Source information
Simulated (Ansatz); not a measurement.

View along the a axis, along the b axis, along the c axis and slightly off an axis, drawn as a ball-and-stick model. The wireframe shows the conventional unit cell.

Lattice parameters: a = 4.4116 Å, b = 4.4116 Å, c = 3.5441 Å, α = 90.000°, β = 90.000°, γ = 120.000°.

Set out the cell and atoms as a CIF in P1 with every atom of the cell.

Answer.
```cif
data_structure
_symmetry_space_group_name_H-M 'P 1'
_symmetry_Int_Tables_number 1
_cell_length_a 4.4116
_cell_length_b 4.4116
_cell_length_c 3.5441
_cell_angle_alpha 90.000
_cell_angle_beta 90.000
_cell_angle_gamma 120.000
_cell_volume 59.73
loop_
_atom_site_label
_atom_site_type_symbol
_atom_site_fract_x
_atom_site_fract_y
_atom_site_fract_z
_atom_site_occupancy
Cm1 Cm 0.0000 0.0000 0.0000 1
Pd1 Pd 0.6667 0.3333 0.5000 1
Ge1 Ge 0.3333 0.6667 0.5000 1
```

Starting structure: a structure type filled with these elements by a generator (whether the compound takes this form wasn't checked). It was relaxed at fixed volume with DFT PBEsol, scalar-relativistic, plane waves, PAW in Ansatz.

Work order
The lines from the beginning of the records through the line containing "Lattice parameters: a" should be reproduced exactly. Include nothing else.

Response
Simulated (Ansatz); not a measurement.

View along the a axis, along the b axis, along the c axis and slightly off an axis, drawn as a ball-and-stick model. The wireframe shows the conventional unit cell.

Lattice parameters: a = 4.4116 Å, b = 4.4116 Å, c = 3.5441 Å, α = 90.000°, β = 90.000°, γ = 120.000°.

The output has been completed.